▶ [Record set]:
.....
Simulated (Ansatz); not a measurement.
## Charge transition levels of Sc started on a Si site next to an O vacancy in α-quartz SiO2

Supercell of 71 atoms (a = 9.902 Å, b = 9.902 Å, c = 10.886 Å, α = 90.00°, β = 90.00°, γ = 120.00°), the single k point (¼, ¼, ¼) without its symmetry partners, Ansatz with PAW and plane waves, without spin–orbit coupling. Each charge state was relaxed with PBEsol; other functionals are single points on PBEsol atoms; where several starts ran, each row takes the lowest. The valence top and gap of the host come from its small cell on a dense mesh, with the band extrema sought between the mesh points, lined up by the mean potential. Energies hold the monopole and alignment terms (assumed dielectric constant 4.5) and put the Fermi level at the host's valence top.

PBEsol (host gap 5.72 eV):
.....

▶ [Action item]: Having read the records above, print them out again exactly.

▶ [Your response]:
Simulated (Ansatz); not a measurement.
## Charge transition levels of Sc started on a Si site next to an O vacancy in α-quartz SiO2

Supercell of 71 atoms (a = 9.902 Å, b = 9.902 Å, c = 10.886 Å, α = 90.00°, β = 90.00°, γ = 120.00°), the single k point (¼, ¼, ¼) without its symmetry partners, Ansatz with PAW and plane waves, without spin–orbit coupling. Each charge state was relaxed with PBEsol; other functionals are single points on PBEsol atoms; where several starts ran, each row takes the lowest. The valence top and gap of the host come from its small cell on a dense mesh, with the band extrema sought between the mesh points, lined up by the mean potential. Energies hold the monopole and alignment terms (assumed dielectric constant 4.5) and put the Fermi level at the host's valence top.

PBEsol (host gap 5.72 eV):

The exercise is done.